EXTRACTED MATERIAL -
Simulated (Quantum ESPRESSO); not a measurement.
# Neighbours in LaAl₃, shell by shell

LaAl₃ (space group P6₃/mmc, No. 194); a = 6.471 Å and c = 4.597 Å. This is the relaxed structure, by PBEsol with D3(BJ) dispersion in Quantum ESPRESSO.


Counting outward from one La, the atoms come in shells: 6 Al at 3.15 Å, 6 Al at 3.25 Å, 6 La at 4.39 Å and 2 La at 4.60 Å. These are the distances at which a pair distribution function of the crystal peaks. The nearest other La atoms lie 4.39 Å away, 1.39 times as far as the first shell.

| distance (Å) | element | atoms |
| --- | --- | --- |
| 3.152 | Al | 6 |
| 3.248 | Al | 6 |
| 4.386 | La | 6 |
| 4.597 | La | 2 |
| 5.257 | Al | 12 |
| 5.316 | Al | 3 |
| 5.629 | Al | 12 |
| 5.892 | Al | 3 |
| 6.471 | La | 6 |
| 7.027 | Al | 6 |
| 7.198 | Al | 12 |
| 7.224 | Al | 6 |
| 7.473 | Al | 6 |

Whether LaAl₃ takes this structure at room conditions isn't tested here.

WORK REQUEST -
The entries above are to be output exactly as they appear.

ANSWER AREA -
Simulated (Quantum ESPRESSO); not a measurement.
# Neighbours in LaAl₃, shell by shell

LaAl₃ (space group P6₃/mmc, No. 194); a = 6.471 Å and c = 4.597 Å. This is the relaxed structure, by PBEsol with D3(BJ) dispersion in Quantum ESPRESSO.


Counting outward from one La, the atoms come in shells: 6 Al at 3.15 Å, 6 Al at 3.25 Å, 6 La at 4.39 Å and 2 La at 4.60 Å. These are the distances at which a pair distribution function of the crystal peaks. The nearest other La atoms lie 4.39 Å away, 1.39 times as far as the first shell.

| distance (Å) | element | atoms |
| --- | --- | --- |
| 3.152 | Al | 6 |
| 3.248 | Al | 6 |
| 4.386 | La | 6 |
| 4.597 | La | 2 |
| 5.257 | Al | 12 |
| 5.316 | Al | 3 |
| 5.629 | Al | 12 |
| 5.892 | Al | 3 |
| 6.471 | La | 6 |
| 7.027 | Al | 6 |
| 7.198 | Al | 12 |
| 7.224 | Al | 6 |
| 7.473 | Al | 6 |

Whether LaAl₃ takes this structure at room conditions isn't tested here.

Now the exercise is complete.